→ EXTRACTED RECORDS:
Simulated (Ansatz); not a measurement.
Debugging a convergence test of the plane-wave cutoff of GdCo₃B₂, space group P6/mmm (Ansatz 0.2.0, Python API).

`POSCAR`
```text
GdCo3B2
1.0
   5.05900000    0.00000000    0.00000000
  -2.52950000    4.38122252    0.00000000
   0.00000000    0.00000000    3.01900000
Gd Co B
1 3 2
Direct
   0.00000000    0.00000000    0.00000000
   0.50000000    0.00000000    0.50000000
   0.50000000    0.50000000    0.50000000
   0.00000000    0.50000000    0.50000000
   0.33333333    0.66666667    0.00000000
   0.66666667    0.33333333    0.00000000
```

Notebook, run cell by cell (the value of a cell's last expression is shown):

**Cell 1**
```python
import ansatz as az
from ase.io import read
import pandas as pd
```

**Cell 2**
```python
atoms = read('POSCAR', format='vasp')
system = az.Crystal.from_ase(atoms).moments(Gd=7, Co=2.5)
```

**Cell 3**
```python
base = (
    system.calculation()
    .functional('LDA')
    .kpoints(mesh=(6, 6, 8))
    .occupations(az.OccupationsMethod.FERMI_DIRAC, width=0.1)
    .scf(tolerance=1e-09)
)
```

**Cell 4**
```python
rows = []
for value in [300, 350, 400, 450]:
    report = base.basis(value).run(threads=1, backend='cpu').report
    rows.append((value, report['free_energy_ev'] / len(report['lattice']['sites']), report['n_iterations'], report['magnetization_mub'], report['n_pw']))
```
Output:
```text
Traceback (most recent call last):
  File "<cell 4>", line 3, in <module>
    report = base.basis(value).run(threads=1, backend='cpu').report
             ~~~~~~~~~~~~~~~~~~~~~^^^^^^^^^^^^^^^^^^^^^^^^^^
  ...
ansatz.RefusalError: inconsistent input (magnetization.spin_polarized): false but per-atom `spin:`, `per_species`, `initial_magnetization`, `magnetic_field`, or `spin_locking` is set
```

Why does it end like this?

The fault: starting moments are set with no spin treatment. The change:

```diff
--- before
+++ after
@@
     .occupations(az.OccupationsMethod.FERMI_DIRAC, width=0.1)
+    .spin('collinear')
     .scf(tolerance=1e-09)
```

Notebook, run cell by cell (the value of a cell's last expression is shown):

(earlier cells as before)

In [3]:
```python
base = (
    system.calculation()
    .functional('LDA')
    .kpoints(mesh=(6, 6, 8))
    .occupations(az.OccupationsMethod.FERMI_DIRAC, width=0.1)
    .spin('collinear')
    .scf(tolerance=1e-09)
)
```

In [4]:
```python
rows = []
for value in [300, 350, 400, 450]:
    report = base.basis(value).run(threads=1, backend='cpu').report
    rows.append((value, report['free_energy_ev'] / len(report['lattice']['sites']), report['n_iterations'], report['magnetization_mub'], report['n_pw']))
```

→ WORK TASK:
Reprint the data above from the opening line to the line holding "(earlier cells as before)", inclusive, and nothing else.

→ ANSWER SPACE:
Simulated (Ansatz); not a measurement.
Debugging a convergence test of the plane-wave cutoff of GdCo₃B₂, space group P6/mmm (Ansatz 0.2.0, Python API).

`POSCAR`
```text
GdCo3B2
1.0
   5.05900000    0.00000000    0.00000000
  -2.52950000    4.38122252    0.00000000
   0.00000000    0.00000000    3.01900000
Gd Co B
1 3 2
Direct
   0.00000000    0.00000000    0.00000000
   0.50000000    0.00000000    0.50000000
   0.50000000    0.50000000    0.50000000
   0.00000000    0.50000000    0.50000000
   0.33333333    0.66666667    0.00000000
   0.66666667    0.33333333    0.00000000
```

Notebook, run cell by cell (the value of a cell's last expression is shown):

**Cell 1**
```python
import ansatz as az
from ase.io import read
import pandas as pd
```

**Cell 2**
```python
atoms = read('POSCAR', format='vasp')
system = az.Crystal.from_ase(atoms).moments(Gd=7, Co=2.5)
```

**Cell 3**
```python
base = (
    system.calculation()
    .functional('LDA')
    .kpoints(mesh=(6, 6, 8))
    .occupations(az.OccupationsMethod.FERMI_DIRAC, width=0.1)
    .scf(tolerance=1e-09)
)
```

**Cell 4**
```python
rows = []
for value in [300, 350, 400, 450]:
    report = base.basis(value).run(threads=1, backend='cpu').report
    rows.append((value, report['free_energy_ev'] / len(report['lattice']['sites']), report['n_iterations'], report['magnetization_mub'], report['n_pw']))
```
Output:
```text
Traceback (most recent call last):
  File "<cell 4>", line 3, in <module>
    report = base.basis(value).run(threads=1, backend='cpu').report
             ~~~~~~~~~~~~~~~~~~~~~^^^^^^^^^^^^^^^^^^^^^^^^^^
  ...
ansatz.RefusalError: inconsistent input (magnetization.spin_polarized): false but per-atom `spin:`, `per_species`, `initial_magnetization`, `magnetic_field`, or `spin_locking` is set
```

Why does it end like this?

The fault: starting moments are set with no spin treatment. The change:

```diff
--- before
+++ after
@@
     .occupations(az.OccupationsMethod.FERMI_DIRAC, width=0.1)
+    .spin('collinear')
     .scf(tolerance=1e-09)
```

Notebook, run cell by cell (the value of a cell's last expression is shown):

(earlier cells as before)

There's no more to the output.